§ **EXERCISE DATA**
▬▬▬▬▬▬
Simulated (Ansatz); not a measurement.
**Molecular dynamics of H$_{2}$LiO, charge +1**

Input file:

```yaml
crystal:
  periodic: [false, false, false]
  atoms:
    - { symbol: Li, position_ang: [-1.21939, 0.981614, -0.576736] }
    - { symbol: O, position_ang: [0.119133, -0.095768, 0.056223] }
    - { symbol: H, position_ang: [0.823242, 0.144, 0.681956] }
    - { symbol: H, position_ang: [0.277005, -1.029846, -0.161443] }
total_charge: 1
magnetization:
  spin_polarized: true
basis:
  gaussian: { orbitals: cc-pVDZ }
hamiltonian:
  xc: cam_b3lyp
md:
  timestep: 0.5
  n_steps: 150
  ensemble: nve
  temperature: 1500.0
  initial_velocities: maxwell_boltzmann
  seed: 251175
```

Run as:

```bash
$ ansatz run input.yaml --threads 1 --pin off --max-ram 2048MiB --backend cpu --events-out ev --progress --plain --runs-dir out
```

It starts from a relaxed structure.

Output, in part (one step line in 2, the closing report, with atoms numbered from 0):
▬▬▬▬▬▬

§ **ACTIVITY**
Give back exactly what runs from the first line of the listing above to the line that contains "It starts from a relaxed structure.", keeping both end lines.

§ **ANSWER SPACE**
Simulated (Ansatz); not a measurement.
**Molecular dynamics of H$_{2}$LiO, charge +1**

Input file:

```yaml
crystal:
  periodic: [false, false, false]
  atoms:
    - { symbol: Li, position_ang: [-1.21939, 0.981614, -0.576736] }
    - { symbol: O, position_ang: [0.119133, -0.095768, 0.056223] }
    - { symbol: H, position_ang: [0.823242, 0.144, 0.681956] }
    - { symbol: H, position_ang: [0.277005, -1.029846, -0.161443] }
total_charge: 1
magnetization:
  spin_polarized: true
basis:
  gaussian: { orbitals: cc-pVDZ }
hamiltonian:
  xc: cam_b3lyp
md:
  timestep: 0.5
  n_steps: 150
  ensemble: nve
  temperature: 1500.0
  initial_velocities: maxwell_boltzmann
  seed: 251175
```

Run as:

```bash
$ ansatz run input.yaml --threads 1 --pin off --max-ram 2048MiB --backend cpu --events-out ev --progress --plain --runs-dir out
```

It starts from a relaxed structure.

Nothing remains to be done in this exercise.